Top of Data extract

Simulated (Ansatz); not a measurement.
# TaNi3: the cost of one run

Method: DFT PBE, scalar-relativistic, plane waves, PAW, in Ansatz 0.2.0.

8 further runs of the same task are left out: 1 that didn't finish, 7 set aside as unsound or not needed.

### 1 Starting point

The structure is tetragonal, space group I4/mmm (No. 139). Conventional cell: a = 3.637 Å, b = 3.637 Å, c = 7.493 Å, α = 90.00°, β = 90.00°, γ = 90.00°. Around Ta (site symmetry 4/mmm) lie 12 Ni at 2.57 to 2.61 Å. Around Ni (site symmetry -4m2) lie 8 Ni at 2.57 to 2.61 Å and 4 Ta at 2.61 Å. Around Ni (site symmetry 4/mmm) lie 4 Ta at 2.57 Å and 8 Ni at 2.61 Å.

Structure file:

Bottom of Data extract

From the material above, copy exactly the lines between the line holding "### 1 Starting point" and the line holding "The structure is", inclusive, and only those.

### 1 Starting point

The structure is tetragonal, space group I4/mmm (No. 139). Conventional cell: a = 3.637 Å, b = 3.637 Å, c = 7.493 Å, α = 90.00°, β = 90.00°, γ = 90.00°. Around Ta (site symmetry 4/mmm) lie 12 Ni at 2.57 to 2.61 Å. Around Ni (site symmetry -4m2) lie 8 Ni at 2.57 to 2.61 Å and 4 Ta at 2.61 Å. Around Ni (site symmetry 4/mmm) lie 4 Ta at 2.57 Å and 8 Ni at 2.61 Å.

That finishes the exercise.